§ Data provided
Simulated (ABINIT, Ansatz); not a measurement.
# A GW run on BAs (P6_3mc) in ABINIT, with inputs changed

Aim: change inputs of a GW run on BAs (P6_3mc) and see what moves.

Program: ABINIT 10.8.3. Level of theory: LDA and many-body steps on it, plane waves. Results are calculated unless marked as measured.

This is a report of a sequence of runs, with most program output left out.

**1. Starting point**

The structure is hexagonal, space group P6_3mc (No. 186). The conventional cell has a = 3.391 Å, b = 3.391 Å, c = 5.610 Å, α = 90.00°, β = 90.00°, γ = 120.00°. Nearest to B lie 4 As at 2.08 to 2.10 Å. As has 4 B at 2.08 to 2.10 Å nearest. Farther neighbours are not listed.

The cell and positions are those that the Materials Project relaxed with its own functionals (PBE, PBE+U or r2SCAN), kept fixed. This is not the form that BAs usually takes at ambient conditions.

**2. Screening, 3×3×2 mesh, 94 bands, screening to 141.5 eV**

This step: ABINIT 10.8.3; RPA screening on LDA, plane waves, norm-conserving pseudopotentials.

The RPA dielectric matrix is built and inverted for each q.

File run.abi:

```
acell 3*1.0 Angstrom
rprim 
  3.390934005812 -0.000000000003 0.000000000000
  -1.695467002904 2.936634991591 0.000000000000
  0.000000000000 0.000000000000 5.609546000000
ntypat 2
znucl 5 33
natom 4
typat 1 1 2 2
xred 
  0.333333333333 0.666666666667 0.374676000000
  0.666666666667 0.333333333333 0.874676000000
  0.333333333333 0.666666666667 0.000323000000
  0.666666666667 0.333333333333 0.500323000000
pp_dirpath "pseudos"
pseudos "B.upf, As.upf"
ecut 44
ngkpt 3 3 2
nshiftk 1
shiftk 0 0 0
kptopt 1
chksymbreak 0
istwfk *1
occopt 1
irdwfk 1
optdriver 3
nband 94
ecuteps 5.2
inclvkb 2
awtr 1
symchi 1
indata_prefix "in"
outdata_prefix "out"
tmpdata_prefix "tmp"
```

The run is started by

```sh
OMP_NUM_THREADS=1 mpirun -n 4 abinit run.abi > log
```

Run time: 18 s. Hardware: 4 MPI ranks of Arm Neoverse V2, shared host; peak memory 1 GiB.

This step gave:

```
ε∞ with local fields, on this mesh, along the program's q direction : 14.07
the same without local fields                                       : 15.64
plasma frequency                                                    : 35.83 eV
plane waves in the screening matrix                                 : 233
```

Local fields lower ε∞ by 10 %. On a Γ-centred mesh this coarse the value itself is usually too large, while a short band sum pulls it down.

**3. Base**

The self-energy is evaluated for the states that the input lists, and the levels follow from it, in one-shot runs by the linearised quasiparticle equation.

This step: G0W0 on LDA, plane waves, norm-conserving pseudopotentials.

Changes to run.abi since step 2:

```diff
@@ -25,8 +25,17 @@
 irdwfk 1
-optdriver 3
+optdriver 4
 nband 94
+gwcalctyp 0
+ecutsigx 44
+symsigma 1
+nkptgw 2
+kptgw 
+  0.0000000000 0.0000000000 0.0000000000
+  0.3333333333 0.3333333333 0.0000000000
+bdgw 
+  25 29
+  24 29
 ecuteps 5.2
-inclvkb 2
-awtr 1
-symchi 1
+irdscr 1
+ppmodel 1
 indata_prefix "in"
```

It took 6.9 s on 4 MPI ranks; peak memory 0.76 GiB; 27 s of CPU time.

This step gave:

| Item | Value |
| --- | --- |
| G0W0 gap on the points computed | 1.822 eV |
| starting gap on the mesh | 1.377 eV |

§ Task item
Within the material above, transcribe exactly the lines that run from the line holding "It took 6.9" through the line holding "computed | 1.822 eV |".

§ Written answer
It took 6.9 s on 4 MPI ranks; peak memory 0.76 GiB; 27 s of CPU time.

This step gave:

| Item | Value |
| --- | --- |
| G0W0 gap on the points computed | 1.822 eV |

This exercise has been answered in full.